[Start of section]

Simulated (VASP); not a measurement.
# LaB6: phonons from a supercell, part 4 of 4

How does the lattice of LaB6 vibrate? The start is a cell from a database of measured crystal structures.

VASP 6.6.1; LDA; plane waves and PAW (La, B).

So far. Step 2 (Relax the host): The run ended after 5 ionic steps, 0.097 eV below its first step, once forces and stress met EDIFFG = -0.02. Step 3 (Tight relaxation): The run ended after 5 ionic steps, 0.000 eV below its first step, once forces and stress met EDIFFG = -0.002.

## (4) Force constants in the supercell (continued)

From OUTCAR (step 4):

[End of section]

The lines to retype, exactly and only, run from the first line of the material through the line with "So far. Step".

* Result
Simulated (VASP); not a measurement.
# LaB6: phonons from a supercell, part 4 of 4

How does the lattice of LaB6 vibrate? The start is a cell from a database of measured crystal structures.

VASP 6.6.1; LDA; plane waves and PAW (La, B).

So far. Step 2 (Relax the host): The run ended after 5 ionic steps, 0.097 eV below its first step, once forces and stress met EDIFFG = -0.02. Step 3 (Tight relaxation): The run ended after 5 ionic steps, 0.000 eV below its first step, once forces and stress met EDIFFG = -0.002.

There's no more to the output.